**MATERIAL SUPPLIED**
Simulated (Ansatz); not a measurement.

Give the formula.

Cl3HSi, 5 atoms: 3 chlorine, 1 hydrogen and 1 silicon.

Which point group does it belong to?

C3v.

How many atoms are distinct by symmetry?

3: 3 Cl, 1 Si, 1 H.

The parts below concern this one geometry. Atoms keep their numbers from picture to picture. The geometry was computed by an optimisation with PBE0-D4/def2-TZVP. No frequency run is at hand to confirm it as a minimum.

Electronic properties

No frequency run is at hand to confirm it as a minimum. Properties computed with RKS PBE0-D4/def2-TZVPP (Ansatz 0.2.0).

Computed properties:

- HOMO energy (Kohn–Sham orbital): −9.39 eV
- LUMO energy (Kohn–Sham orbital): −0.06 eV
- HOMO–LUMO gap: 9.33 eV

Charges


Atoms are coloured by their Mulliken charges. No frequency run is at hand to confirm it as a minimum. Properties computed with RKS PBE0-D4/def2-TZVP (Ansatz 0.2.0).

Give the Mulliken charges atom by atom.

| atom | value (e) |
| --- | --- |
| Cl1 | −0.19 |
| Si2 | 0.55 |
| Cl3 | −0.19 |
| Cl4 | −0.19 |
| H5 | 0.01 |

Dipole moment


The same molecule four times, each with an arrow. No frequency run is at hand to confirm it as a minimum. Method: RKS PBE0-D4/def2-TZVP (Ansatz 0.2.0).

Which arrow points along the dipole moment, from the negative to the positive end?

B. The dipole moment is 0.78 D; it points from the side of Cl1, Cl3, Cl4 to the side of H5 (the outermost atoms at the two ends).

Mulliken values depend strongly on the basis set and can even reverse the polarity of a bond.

**WORK REQUEST**
Set down the lines of the records exactly, from the first one through the line containing "Cl1 | −0.19 |", and add nothing else.

**WORKED SOLUTION**
Simulated (Ansatz); not a measurement.

Give the formula.

Cl3HSi, 5 atoms: 3 chlorine, 1 hydrogen and 1 silicon.

Which point group does it belong to?

C3v.

How many atoms are distinct by symmetry?

3: 3 Cl, 1 Si, 1 H.

The parts below concern this one geometry. Atoms keep their numbers from picture to picture. The geometry was computed by an optimisation with PBE0-D4/def2-TZVP. No frequency run is at hand to confirm it as a minimum.

Electronic properties

No frequency run is at hand to confirm it as a minimum. Properties computed with RKS PBE0-D4/def2-TZVPP (Ansatz 0.2.0).

Computed properties:

- HOMO energy (Kohn–Sham orbital): −9.39 eV
- LUMO energy (Kohn–Sham orbital): −0.06 eV
- HOMO–LUMO gap: 9.33 eV

Charges


Atoms are coloured by their Mulliken charges. No frequency run is at hand to confirm it as a minimum. Properties computed with RKS PBE0-D4/def2-TZVP (Ansatz 0.2.0).

Give the Mulliken charges atom by atom.

| atom | value (e) |
| --- | --- |
| Cl1 | −0.19 |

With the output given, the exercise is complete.